ASSIGNMENT:
Your output should be the lines from the start of the data through the line containing "Method: PBEsol (Ansatz, a", exactly and nothing more.

#### RAW DATA ####

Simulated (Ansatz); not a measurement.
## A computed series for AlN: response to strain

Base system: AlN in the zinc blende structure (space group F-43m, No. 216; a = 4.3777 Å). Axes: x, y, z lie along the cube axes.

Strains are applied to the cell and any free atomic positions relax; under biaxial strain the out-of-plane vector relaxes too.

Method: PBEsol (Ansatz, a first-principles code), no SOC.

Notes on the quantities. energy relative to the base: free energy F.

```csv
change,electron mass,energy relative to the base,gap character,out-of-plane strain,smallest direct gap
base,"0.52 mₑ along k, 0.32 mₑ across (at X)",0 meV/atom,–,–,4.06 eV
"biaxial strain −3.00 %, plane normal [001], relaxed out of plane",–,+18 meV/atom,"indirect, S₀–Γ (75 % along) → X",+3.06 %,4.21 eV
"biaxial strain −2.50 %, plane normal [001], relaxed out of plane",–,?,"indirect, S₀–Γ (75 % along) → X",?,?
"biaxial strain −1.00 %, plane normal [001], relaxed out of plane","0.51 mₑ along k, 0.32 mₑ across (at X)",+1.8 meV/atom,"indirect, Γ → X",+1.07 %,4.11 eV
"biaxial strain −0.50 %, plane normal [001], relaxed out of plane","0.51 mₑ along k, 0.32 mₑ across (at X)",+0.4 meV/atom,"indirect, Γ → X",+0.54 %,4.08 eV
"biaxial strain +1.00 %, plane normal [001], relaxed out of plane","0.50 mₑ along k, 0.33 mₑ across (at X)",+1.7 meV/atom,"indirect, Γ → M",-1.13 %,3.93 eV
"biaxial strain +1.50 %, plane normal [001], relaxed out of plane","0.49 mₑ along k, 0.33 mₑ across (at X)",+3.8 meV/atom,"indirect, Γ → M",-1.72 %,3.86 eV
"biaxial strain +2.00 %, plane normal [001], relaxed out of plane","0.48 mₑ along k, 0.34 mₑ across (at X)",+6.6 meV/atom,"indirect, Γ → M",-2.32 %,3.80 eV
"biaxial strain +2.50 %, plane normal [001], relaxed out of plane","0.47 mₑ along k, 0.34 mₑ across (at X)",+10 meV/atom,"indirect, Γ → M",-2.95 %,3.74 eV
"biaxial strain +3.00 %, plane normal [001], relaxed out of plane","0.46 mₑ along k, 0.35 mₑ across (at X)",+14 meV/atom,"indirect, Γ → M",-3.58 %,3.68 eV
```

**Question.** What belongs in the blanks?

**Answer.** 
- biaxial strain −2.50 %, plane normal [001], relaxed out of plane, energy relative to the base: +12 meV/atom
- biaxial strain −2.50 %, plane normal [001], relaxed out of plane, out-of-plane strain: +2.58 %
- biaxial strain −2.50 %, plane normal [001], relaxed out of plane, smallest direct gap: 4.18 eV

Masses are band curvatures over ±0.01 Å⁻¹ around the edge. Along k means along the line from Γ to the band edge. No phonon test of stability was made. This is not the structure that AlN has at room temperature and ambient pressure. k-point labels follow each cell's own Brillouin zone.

####

WORKED SOLUTION:
Simulated (Ansatz); not a measurement.
## A computed series for AlN: response to strain

Base system: AlN in the zinc blende structure (space group F-43m, No. 216; a = 4.3777 Å). Axes: x, y, z lie along the cube axes.

Strains are applied to the cell and any free atomic positions relax; under biaxial strain the out-of-plane vector relaxes too.

Method: PBEsol (Ansatz, a first-principles code), no SOC.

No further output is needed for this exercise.